Work task
Return all of the data exactly as given.

________________________________________
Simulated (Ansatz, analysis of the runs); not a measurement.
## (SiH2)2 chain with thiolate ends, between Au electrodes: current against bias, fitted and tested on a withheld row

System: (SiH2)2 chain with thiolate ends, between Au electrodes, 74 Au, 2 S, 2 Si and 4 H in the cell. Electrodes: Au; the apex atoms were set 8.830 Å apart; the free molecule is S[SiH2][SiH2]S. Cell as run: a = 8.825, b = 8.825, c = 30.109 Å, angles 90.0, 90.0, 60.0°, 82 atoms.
________________________________________

Written solution
Simulated (Ansatz, analysis of the runs); not a measurement.
## (SiH2)2 chain with thiolate ends, between Au electrodes: current against bias, fitted and tested on a withheld row

System: (SiH2)2 chain with thiolate ends, between Au electrodes, 74 Au, 2 S, 2 Si and 4 H in the cell. Electrodes: Au; the apex atoms were set 8.830 Å apart; the free molecule is S[SiH2][SiH2]S. Cell as run: a = 8.825, b = 8.825, c = 30.109 Å, angles 90.0, 90.0, 60.0°, 82 atoms.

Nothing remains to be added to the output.